**Required action:** All entries below are to be reproduced exactly.

═════ Records provided

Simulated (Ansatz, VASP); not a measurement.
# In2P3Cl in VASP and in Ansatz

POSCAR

══════════

**Exercise response:**
Simulated (Ansatz, VASP); not a measurement.
# In2P3Cl in VASP and in Ansatz

POSCAR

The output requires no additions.